>>

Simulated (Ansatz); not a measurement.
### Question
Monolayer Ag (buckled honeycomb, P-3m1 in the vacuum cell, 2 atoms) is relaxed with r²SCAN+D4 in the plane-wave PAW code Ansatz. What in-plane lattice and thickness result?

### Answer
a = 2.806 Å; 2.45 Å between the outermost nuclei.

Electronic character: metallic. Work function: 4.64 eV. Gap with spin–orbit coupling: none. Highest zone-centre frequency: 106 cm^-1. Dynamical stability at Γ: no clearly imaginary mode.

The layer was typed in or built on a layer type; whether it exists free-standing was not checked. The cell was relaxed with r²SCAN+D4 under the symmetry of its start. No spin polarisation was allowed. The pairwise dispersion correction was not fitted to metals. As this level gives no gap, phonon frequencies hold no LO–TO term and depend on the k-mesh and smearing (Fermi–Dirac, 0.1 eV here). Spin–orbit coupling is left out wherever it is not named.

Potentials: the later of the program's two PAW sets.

<<

**Work order:**
Begin with the first line of the listing and copy exactly through the line that contains "The layer was", please, keeping both ends and leaving out everything after.

**Expected answer:**
Simulated (Ansatz); not a measurement.
### Question
Monolayer Ag (buckled honeycomb, P-3m1 in the vacuum cell, 2 atoms) is relaxed with r²SCAN+D4 in the plane-wave PAW code Ansatz. What in-plane lattice and thickness result?

### Answer
a = 2.806 Å; 2.45 Å between the outermost nuclei.

Electronic character: metallic. Work function: 4.64 eV. Gap with spin–orbit coupling: none. Highest zone-centre frequency: 106 cm^-1. Dynamical stability at Γ: no clearly imaginary mode.

The layer was typed in or built on a layer type; whether it exists free-standing was not checked. The cell was relaxed with r²SCAN+D4 under the symmetry of its start. No spin polarisation was allowed. The pairwise dispersion correction was not fitted to metals. As this level gives no gap, phonon frequencies hold no LO–TO term and depend on the k-mesh and smearing (Fermi–Dirac, 0.1 eV here). Spin–orbit coupling is left out wherever it is not named.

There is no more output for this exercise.